── ENTRIES SHOWN ──

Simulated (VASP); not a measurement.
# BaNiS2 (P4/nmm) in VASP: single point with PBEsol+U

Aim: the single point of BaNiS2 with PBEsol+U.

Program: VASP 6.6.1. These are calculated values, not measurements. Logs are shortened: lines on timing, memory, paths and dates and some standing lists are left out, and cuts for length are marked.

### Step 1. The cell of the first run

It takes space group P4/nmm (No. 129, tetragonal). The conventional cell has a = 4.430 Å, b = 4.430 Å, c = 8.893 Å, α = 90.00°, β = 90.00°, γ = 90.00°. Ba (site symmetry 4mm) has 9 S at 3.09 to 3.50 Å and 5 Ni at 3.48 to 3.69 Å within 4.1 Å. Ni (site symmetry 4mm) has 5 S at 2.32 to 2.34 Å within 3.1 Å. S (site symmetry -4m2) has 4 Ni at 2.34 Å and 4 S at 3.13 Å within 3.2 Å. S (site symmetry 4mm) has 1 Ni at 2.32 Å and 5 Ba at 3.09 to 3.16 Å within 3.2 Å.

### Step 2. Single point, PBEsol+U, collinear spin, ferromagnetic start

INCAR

───

REQUIREMENT
Set every record down word for word, omitting none.

WRITTEN ANSWER
Simulated (VASP); not a measurement.
# BaNiS2 (P4/nmm) in VASP: single point with PBEsol+U

Aim: the single point of BaNiS2 with PBEsol+U.

Program: VASP 6.6.1. These are calculated values, not measurements. Logs are shortened: lines on timing, memory, paths and dates and some standing lists are left out, and cuts for length are marked.

### Step 1. The cell of the first run

It takes space group P4/nmm (No. 129, tetragonal). The conventional cell has a = 4.430 Å, b = 4.430 Å, c = 8.893 Å, α = 90.00°, β = 90.00°, γ = 90.00°. Ba (site symmetry 4mm) has 9 S at 3.09 to 3.50 Å and 5 Ni at 3.48 to 3.69 Å within 4.1 Å. Ni (site symmetry 4mm) has 5 S at 2.32 to 2.34 Å within 3.1 Å. S (site symmetry -4m2) has 4 Ni at 2.34 Å and 4 S at 3.13 Å within 3.2 Å. S (site symmetry 4mm) has 1 Ni at 2.32 Å and 5 Ba at 3.09 to 3.16 Å within 3.2 Å.

### Step 2. Single point, PBEsol+U, collinear spin, ferromagnetic start

INCAR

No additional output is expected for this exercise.